[[ Record extracts open ]]

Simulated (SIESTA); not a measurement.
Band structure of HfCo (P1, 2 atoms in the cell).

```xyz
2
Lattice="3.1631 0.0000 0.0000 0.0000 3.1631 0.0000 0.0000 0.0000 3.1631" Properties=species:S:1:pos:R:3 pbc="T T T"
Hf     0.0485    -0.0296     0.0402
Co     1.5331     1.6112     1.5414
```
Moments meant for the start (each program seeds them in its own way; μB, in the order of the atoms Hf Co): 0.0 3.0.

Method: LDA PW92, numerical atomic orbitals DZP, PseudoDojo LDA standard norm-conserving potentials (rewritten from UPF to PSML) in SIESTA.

[[ Record extracts closed ]]

Work order: Write an exact transcription of every entry above.

Task result:
Simulated (SIESTA); not a measurement.
Band structure of HfCo (P1, 2 atoms in the cell).

```xyz
2
Lattice="3.1631 0.0000 0.0000 0.0000 3.1631 0.0000 0.0000 0.0000 3.1631" Properties=species:S:1:pos:R:3 pbc="T T T"
Hf     0.0485    -0.0296     0.0402
Co     1.5331     1.6112     1.5414
```
Moments meant for the start (each program seeds them in its own way; μB, in the order of the atoms Hf Co): 0.0 3.0.

Method: LDA PW92, numerical atomic orbitals DZP, PseudoDojo LDA standard norm-conserving potentials (rewritten from UPF to PSML) in SIESTA.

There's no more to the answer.